★ ★ ★

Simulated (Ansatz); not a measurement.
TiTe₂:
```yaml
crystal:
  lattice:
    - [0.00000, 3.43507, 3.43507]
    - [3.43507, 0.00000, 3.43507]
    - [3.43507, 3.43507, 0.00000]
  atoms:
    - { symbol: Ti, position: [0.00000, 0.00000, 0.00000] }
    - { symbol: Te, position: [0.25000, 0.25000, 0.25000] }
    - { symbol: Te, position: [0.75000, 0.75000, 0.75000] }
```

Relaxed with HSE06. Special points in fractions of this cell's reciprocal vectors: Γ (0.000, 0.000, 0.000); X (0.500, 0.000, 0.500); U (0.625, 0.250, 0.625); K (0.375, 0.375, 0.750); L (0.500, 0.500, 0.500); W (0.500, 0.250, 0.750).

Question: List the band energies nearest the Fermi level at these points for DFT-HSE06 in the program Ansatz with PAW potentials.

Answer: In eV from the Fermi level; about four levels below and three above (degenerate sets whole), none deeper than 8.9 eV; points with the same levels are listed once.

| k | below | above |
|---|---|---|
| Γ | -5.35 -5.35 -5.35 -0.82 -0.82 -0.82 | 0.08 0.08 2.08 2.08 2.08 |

★ ★ ★

Activity =>
Set the entries down again, unchanged and complete.

Task answer =>
Simulated (Ansatz); not a measurement.
TiTe₂:
```yaml
crystal:
  lattice:
    - [0.00000, 3.43507, 3.43507]
    - [3.43507, 0.00000, 3.43507]
    - [3.43507, 3.43507, 0.00000]
  atoms:
    - { symbol: Ti, position: [0.00000, 0.00000, 0.00000] }
    - { symbol: Te, position: [0.25000, 0.25000, 0.25000] }
    - { symbol: Te, position: [0.75000, 0.75000, 0.75000] }
```

Relaxed with HSE06. Special points in fractions of this cell's reciprocal vectors: Γ (0.000, 0.000, 0.000); X (0.500, 0.000, 0.500); U (0.625, 0.250, 0.625); K (0.375, 0.375, 0.750); L (0.500, 0.500, 0.500); W (0.500, 0.250, 0.750).

Question: List the band energies nearest the Fermi level at these points for DFT-HSE06 in the program Ansatz with PAW potentials.

Answer: In eV from the Fermi level; about four levels below and three above (degenerate sets whole), none deeper than 8.9 eV; points with the same levels are listed once.

| k | below | above |
|---|---|---|
| Γ | -5.35 -5.35 -5.35 -0.82 -0.82 -0.82 | 0.08 0.08 2.08 2.08 2.08 |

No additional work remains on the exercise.